*Data listing*
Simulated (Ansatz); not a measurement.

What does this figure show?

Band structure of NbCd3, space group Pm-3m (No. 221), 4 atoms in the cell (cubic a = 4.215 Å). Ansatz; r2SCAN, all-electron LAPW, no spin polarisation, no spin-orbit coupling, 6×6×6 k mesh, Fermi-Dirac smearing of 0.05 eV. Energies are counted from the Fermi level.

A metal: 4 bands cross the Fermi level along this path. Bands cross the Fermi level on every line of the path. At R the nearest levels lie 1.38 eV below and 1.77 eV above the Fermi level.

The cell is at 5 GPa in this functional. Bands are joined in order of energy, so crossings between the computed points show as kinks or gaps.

*Work order*
What you return should be the lines from the start of the data through the line with "A metal: 4 bands", quoted exactly and nothing more.

*Task result*
Simulated (Ansatz); not a measurement.

What does this figure show?

Band structure of NbCd3, space group Pm-3m (No. 221), 4 atoms in the cell (cubic a = 4.215 Å). Ansatz; r2SCAN, all-electron LAPW, no spin polarisation, no spin-orbit coupling, 6×6×6 k mesh, Fermi-Dirac smearing of 0.05 eV. Energies are counted from the Fermi level.

A metal: 4 bands cross the Fermi level along this path. Bands cross the Fermi level on every line of the path. At R the nearest levels lie 1.38 eV below and 1.77 eV above the Fermi level.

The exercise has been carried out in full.